EXCERPTED DATA —
○ ○ ○ ○ ○ ○ ○
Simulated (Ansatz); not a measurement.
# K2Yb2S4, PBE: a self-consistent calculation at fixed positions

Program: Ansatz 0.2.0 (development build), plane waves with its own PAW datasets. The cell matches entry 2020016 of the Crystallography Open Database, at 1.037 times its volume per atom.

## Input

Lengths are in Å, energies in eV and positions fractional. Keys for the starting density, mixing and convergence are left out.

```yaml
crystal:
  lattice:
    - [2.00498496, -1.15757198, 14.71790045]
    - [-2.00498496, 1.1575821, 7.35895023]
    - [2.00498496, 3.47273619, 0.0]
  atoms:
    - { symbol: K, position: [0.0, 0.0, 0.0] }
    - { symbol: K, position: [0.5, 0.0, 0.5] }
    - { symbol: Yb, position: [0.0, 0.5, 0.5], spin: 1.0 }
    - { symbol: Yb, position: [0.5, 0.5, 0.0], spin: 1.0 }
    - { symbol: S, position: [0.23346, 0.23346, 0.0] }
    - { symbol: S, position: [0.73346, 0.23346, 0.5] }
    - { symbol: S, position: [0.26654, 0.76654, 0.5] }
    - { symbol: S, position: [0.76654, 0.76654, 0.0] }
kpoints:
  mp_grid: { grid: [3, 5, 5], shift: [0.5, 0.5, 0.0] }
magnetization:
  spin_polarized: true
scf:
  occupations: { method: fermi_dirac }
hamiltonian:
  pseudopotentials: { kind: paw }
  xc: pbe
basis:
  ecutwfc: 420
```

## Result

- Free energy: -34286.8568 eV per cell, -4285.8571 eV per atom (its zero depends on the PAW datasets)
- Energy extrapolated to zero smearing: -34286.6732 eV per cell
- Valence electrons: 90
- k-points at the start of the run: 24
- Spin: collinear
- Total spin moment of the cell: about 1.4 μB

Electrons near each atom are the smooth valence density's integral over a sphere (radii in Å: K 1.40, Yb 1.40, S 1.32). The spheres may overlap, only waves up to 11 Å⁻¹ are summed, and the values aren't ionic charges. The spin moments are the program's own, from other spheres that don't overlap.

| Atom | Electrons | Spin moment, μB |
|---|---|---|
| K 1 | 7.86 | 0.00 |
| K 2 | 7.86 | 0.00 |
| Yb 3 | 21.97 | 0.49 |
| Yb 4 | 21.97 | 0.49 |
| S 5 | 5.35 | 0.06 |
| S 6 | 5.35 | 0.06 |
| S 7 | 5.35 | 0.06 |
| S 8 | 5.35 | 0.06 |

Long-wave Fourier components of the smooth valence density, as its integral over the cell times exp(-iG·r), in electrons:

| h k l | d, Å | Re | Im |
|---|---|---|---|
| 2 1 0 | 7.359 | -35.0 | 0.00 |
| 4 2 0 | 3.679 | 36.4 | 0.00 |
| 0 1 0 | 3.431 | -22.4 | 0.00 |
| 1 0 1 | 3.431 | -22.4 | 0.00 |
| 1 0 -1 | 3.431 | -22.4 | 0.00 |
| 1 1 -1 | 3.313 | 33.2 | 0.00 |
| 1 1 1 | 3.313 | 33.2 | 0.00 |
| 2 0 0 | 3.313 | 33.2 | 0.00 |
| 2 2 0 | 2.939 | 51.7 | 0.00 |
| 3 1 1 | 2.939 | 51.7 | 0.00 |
○ ○ ○ ○ ○ ○ ○

WORK ORDER — Copy range, inclusive: the line holding "1 | 7.86 | 0.00 |" to the line holding "0 | 2.939 | 51.7 | 0.00 |". Reproduce exactly those lines of the records above and no others.

EXERCISE SOLUTION —
| K 1 | 7.86 | 0.00 |
| K 2 | 7.86 | 0.00 |
| Yb 3 | 21.97 | 0.49 |
| Yb 4 | 21.97 | 0.49 |
| S 5 | 5.35 | 0.06 |
| S 6 | 5.35 | 0.06 |
| S 7 | 5.35 | 0.06 |
| S 8 | 5.35 | 0.06 |

Long-wave Fourier components of the smooth valence density, as its integral over the cell times exp(-iG·r), in electrons:

| h k l | d, Å | Re | Im |
|---|---|---|---|
| 2 1 0 | 7.359 | -35.0 | 0.00 |
| 4 2 0 | 3.679 | 36.4 | 0.00 |
| 0 1 0 | 3.431 | -22.4 | 0.00 |
| 1 0 1 | 3.431 | -22.4 | 0.00 |
| 1 0 -1 | 3.431 | -22.4 | 0.00 |
| 1 1 -1 | 3.313 | 33.2 | 0.00 |
| 1 1 1 | 3.313 | 33.2 | 0.00 |
| 2 0 0 | 3.313 | 33.2 | 0.00 |
| 2 2 0 | 2.939 | 51.7 | 0.00 |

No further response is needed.